_Excerpted records_.
====================
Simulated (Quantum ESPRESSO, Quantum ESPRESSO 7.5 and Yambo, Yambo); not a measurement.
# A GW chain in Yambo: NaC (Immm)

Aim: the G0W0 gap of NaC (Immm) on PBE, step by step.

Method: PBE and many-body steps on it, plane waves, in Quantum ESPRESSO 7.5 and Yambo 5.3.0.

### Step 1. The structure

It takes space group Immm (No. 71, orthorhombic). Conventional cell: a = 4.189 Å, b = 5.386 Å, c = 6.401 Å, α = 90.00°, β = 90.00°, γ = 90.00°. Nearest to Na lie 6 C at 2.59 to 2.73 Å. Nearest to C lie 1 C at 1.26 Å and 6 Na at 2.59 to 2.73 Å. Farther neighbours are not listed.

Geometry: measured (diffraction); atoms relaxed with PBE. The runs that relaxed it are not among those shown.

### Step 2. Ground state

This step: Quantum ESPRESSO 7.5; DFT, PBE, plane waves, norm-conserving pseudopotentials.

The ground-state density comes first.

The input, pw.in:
====================

_Required action_.
Every record above is to be transcribed exactly as written.

_Task response_.
Simulated (Quantum ESPRESSO, Quantum ESPRESSO 7.5 and Yambo, Yambo); not a measurement.
# A GW chain in Yambo: NaC (Immm)

Aim: the G0W0 gap of NaC (Immm) on PBE, step by step.

Method: PBE and many-body steps on it, plane waves, in Quantum ESPRESSO 7.5 and Yambo 5.3.0.

### Step 1. The structure

It takes space group Immm (No. 71, orthorhombic). Conventional cell: a = 4.189 Å, b = 5.386 Å, c = 6.401 Å, α = 90.00°, β = 90.00°, γ = 90.00°. Nearest to Na lie 6 C at 2.59 to 2.73 Å. Nearest to C lie 1 C at 1.26 Å and 6 Na at 2.59 to 2.73 Å. Farther neighbours are not listed.

Geometry: measured (diffraction); atoms relaxed with PBE. The runs that relaxed it are not among those shown.

### Step 2. Ground state

This step: Quantum ESPRESSO 7.5; DFT, PBE, plane waves, norm-conserving pseudopotentials.

The ground-state density comes first.

The input, pw.in:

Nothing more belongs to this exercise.